### WORK REQUEST
Produce as output only the lines below starting at the line with "is cut from**" and continuing through the line with "The crystal itself, as", each one exactly as written.

++++++++

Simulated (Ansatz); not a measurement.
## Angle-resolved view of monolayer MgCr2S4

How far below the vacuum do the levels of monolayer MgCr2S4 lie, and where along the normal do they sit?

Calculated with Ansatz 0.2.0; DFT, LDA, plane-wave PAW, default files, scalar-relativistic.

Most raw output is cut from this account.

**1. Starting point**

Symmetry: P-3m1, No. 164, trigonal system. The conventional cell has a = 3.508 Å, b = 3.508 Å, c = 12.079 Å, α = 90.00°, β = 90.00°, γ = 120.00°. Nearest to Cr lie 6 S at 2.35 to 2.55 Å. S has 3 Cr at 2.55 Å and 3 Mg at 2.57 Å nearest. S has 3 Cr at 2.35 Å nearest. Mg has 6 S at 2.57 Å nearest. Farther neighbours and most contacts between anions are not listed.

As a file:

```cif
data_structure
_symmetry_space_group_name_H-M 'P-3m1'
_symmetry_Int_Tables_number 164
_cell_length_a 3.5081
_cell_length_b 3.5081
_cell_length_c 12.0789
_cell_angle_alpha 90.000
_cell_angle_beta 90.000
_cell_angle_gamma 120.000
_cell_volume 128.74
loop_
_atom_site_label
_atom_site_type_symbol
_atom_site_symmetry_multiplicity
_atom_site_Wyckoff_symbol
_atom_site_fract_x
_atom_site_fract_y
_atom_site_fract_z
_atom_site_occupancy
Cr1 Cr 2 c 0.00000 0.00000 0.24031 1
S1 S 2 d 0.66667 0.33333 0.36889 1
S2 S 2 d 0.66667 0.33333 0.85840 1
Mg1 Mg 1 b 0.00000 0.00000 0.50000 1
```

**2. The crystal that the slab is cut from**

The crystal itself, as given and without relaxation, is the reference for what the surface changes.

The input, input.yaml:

++++++++

### RESULT
**2. The crystal that the slab is cut from**

The crystal itself, as given and without relaxation, is the reference for what the surface changes.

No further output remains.